### [SOURCE INFORMATION]
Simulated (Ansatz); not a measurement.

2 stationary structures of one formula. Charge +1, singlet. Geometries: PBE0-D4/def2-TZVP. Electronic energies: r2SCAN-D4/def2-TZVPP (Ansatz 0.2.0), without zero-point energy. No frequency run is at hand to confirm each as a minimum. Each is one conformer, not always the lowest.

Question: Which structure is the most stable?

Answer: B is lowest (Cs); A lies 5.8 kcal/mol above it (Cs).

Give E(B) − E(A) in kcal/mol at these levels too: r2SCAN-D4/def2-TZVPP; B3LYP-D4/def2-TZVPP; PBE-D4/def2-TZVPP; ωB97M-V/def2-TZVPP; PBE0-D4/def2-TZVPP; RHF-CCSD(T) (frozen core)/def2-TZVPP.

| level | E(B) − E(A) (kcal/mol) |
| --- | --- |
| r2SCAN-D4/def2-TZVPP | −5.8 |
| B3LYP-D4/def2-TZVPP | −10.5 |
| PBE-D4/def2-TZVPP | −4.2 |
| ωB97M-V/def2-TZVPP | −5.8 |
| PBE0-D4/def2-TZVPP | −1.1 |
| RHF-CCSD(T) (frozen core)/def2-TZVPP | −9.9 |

### [WORK INSTRUCTION]
What you return must be an exact retyping of the lines above starting at the line with "2 stationary structures" and ending at the line with "Question: Which structure is the most stable?", and nothing besides.

### [PROBLEM SOLUTION]
2 stationary structures of one formula. Charge +1, singlet. Geometries: PBE0-D4/def2-TZVP. Electronic energies: r2SCAN-D4/def2-TZVPP (Ansatz 0.2.0), without zero-point energy. No frequency run is at hand to confirm each as a minimum. Each is one conformer, not always the lowest.

Question: Which structure is the most stable?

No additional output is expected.